• BRIEF
Only the lines from the top of the material through the line containing "0.368 | 10 |" should be restated, each one exactly.

═══ ENTRIES PROVIDED ═══
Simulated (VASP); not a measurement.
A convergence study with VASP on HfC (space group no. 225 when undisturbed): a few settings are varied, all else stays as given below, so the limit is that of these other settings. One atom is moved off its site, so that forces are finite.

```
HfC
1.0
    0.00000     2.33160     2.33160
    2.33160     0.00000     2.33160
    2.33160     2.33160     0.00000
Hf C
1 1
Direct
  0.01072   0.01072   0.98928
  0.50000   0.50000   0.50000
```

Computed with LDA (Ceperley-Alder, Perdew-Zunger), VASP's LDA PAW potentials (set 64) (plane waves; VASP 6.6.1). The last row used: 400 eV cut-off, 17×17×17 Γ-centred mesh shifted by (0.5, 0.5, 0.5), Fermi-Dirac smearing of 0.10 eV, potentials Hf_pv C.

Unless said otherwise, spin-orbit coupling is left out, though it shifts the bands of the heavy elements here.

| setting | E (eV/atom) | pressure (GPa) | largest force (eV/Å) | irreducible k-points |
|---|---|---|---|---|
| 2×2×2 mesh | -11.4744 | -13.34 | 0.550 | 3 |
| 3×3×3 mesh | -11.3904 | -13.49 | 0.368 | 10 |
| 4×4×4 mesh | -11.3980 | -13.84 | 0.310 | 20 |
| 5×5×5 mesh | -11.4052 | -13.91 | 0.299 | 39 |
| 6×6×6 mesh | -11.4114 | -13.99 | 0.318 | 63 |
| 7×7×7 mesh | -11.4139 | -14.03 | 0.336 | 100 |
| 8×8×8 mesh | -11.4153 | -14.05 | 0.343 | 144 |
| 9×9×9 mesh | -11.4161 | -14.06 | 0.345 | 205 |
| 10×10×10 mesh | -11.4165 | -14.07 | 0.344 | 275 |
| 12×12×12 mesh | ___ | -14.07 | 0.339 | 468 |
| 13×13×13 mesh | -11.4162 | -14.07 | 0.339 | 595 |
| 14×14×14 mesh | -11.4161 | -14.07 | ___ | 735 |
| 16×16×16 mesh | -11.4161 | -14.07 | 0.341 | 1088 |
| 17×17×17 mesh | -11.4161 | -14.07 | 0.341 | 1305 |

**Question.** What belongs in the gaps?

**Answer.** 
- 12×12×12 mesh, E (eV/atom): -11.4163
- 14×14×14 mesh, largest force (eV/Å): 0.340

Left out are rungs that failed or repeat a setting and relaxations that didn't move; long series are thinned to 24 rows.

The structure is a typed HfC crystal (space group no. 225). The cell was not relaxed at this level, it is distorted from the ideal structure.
═══

• TASK RESPONSE
Simulated (VASP); not a measurement.
A convergence study with VASP on HfC (space group no. 225 when undisturbed): a few settings are varied, all else stays as given below, so the limit is that of these other settings. One atom is moved off its site, so that forces are finite.

```
HfC
1.0
    0.00000     2.33160     2.33160
    2.33160     0.00000     2.33160
    2.33160     2.33160     0.00000
Hf C
1 1
Direct
  0.01072   0.01072   0.98928
  0.50000   0.50000   0.50000
```

Computed with LDA (Ceperley-Alder, Perdew-Zunger), VASP's LDA PAW potentials (set 64) (plane waves; VASP 6.6.1). The last row used: 400 eV cut-off, 17×17×17 Γ-centred mesh shifted by (0.5, 0.5, 0.5), Fermi-Dirac smearing of 0.10 eV, potentials Hf_pv C.

Unless said otherwise, spin-orbit coupling is left out, though it shifts the bands of the heavy elements here.

| setting | E (eV/atom) | pressure (GPa) | largest force (eV/Å) | irreducible k-points |
|---|---|---|---|---|
| 2×2×2 mesh | -11.4744 | -13.34 | 0.550 | 3 |
| 3×3×3 mesh | -11.3904 | -13.49 | 0.368 | 10 |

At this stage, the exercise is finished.